## [Excerpted data]

◆ ◆ ◆ ◆ ◆ ◆ ◆

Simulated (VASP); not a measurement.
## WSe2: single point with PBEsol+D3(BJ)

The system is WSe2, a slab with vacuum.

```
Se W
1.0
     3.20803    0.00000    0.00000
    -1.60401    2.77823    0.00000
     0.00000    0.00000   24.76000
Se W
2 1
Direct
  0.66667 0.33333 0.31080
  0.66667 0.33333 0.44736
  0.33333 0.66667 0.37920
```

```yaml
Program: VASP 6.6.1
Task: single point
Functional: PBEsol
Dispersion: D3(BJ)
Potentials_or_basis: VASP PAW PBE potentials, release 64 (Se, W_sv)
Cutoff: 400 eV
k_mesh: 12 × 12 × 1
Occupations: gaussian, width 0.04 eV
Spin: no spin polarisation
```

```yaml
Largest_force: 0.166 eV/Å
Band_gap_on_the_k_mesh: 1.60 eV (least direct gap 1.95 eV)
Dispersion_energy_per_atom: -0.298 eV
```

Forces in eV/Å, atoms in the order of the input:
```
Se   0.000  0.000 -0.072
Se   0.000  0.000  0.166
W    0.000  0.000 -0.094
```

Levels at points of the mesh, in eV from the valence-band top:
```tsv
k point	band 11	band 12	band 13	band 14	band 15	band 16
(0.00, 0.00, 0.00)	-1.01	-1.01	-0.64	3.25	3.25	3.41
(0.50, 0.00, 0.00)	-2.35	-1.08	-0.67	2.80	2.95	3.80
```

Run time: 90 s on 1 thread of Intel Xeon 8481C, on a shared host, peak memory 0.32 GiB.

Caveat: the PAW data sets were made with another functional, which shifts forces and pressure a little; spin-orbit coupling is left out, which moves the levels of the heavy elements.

◆ ◆ ◆ ◆ ◆ ◆ ◆

Could you please retype the lines from the start of the data through the line with "Run time: 90", both included, and nothing else?

Simulated (VASP); not a measurement.
## WSe2: single point with PBEsol+D3(BJ)

The system is WSe2, a slab with vacuum.

```
Se W
1.0
     3.20803    0.00000    0.00000
    -1.60401    2.77823    0.00000
     0.00000    0.00000   24.76000
Se W
2 1
Direct
  0.66667 0.33333 0.31080
  0.66667 0.33333 0.44736
  0.33333 0.66667 0.37920
```

```yaml
Program: VASP 6.6.1
Task: single point
Functional: PBEsol
Dispersion: D3(BJ)
Potentials_or_basis: VASP PAW PBE potentials, release 64 (Se, W_sv)
Cutoff: 400 eV
k_mesh: 12 × 12 × 1
Occupations: gaussian, width 0.04 eV
Spin: no spin polarisation
```

```yaml
Largest_force: 0.166 eV/Å
Band_gap_on_the_k_mesh: 1.60 eV (least direct gap 1.95 eV)
Dispersion_energy_per_atom: -0.298 eV
```

Forces in eV/Å, atoms in the order of the input:
```
Se   0.000  0.000 -0.072
Se   0.000  0.000  0.166
W    0.000  0.000 -0.094
```

Levels at points of the mesh, in eV from the valence-band top:
```tsv
k point	band 11	band 12	band 13	band 14	band 15	band 16
(0.00, 0.00, 0.00)	-1.01	-1.01	-0.64	3.25	3.25	3.41
(0.50, 0.00, 0.00)	-2.35	-1.08	-0.67	2.80	2.95	3.80
```

Run time: 90 s on 1 thread of Intel Xeon 8481C, on a shared host, peak memory 0.32 GiB.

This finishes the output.